(RAW DATA begins)

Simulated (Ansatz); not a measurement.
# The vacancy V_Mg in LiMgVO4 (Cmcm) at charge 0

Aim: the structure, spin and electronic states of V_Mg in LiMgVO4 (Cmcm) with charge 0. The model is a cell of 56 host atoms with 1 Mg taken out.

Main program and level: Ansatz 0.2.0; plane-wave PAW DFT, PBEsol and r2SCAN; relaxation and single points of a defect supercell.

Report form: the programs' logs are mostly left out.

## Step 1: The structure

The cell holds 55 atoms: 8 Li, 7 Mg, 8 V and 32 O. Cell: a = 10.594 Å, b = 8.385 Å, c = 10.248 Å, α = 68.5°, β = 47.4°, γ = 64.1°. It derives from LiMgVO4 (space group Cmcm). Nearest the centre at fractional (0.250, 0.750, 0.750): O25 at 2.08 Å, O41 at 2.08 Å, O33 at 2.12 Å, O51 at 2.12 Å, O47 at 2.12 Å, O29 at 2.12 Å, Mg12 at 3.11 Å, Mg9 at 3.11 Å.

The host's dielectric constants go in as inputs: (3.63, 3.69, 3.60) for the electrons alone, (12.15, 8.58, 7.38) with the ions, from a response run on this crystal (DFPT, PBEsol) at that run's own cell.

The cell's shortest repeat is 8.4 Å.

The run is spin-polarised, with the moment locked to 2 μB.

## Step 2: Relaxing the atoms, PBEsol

(RAW DATA ends)

TASK ITEM: Each entry above must be repeated word for word.

EXERCISE SOLUTION:
Simulated (Ansatz); not a measurement.
# The vacancy V_Mg in LiMgVO4 (Cmcm) at charge 0

Aim: the structure, spin and electronic states of V_Mg in LiMgVO4 (Cmcm) with charge 0. The model is a cell of 56 host atoms with 1 Mg taken out.

Main program and level: Ansatz 0.2.0; plane-wave PAW DFT, PBEsol and r2SCAN; relaxation and single points of a defect supercell.

Report form: the programs' logs are mostly left out.

## Step 1: The structure

The cell holds 55 atoms: 8 Li, 7 Mg, 8 V and 32 O. Cell: a = 10.594 Å, b = 8.385 Å, c = 10.248 Å, α = 68.5°, β = 47.4°, γ = 64.1°. It derives from LiMgVO4 (space group Cmcm). Nearest the centre at fractional (0.250, 0.750, 0.750): O25 at 2.08 Å, O41 at 2.08 Å, O33 at 2.12 Å, O51 at 2.12 Å, O47 at 2.12 Å, O29 at 2.12 Å, Mg12 at 3.11 Å, Mg9 at 3.11 Å.

The host's dielectric constants go in as inputs: (3.63, 3.69, 3.60) for the electrons alone, (12.15, 8.58, 7.38) with the ions, from a response run on this crystal (DFPT, PBEsol) at that run's own cell.

The cell's shortest repeat is 8.4 Å.

The run is spin-polarised, with the moment locked to 2 μB.

## Step 2: Relaxing the atoms, PBEsol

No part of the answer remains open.